§ REQUIRED ACTION
Copy exactly, please, each line of the data below until the line that contains "As a check, the" has been copied, beginning at the top.

DATA SUPPLIED section start

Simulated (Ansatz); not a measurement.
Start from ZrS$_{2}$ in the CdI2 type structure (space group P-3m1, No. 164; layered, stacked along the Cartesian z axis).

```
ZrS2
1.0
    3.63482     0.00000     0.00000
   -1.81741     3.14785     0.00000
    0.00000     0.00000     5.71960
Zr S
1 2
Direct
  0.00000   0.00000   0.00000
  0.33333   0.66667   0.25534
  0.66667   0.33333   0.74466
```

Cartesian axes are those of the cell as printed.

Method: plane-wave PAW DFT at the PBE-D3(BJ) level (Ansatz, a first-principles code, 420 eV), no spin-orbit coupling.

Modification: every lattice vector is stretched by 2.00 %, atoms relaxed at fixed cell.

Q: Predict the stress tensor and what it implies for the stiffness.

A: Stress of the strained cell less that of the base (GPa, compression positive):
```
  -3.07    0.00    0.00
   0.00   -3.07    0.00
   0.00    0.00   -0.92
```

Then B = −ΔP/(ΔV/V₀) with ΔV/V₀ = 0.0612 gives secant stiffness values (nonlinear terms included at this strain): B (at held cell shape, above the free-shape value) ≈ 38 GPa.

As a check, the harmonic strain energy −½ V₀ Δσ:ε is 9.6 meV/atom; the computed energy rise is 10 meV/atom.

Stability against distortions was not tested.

DATA SUPPLIED section end

§ RESULT
Simulated (Ansatz); not a measurement.
Start from ZrS$_{2}$ in the CdI2 type structure (space group P-3m1, No. 164; layered, stacked along the Cartesian z axis).

```
ZrS2
1.0
    3.63482     0.00000     0.00000
   -1.81741     3.14785     0.00000
    0.00000     0.00000     5.71960
Zr S
1 2
Direct
  0.00000   0.00000   0.00000
  0.33333   0.66667   0.25534
  0.66667   0.33333   0.74466
```

Cartesian axes are those of the cell as printed.

Method: plane-wave PAW DFT at the PBE-D3(BJ) level (Ansatz, a first-principles code, 420 eV), no spin-orbit coupling.

Modification: every lattice vector is stretched by 2.00 %, atoms relaxed at fixed cell.

Q: Predict the stress tensor and what it implies for the stiffness.

A: Stress of the strained cell less that of the base (GPa, compression positive):
```
  -3.07    0.00    0.00
   0.00   -3.07    0.00
   0.00    0.00   -0.92
```

Then B = −ΔP/(ΔV/V₀) with ΔV/V₀ = 0.0612 gives secant stiffness values (nonlinear terms included at this strain): B (at held cell shape, above the free-shape value) ≈ 38 GPa.

As a check, the harmonic strain energy −½ V₀ Δσ:ε is 9.6 meV/atom; the computed energy rise is 10 meV/atom.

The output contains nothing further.